◆ Work item: Retype the entries. Match them exactly.

>>
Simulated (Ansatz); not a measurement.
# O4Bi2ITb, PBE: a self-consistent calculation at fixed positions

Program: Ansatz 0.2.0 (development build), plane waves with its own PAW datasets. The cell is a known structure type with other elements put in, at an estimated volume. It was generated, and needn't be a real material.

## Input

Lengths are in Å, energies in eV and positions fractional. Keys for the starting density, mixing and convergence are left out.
<<

◆ Worked solution:
Simulated (Ansatz); not a measurement.
# O4Bi2ITb, PBE: a self-consistent calculation at fixed positions

Program: Ansatz 0.2.0 (development build), plane waves with its own PAW datasets. The cell is a known structure type with other elements put in, at an estimated volume. It was generated, and needn't be a real material.

## Input

Lengths are in Å, energies in eV and positions fractional. Keys for the starting density, mixing and convergence are left out.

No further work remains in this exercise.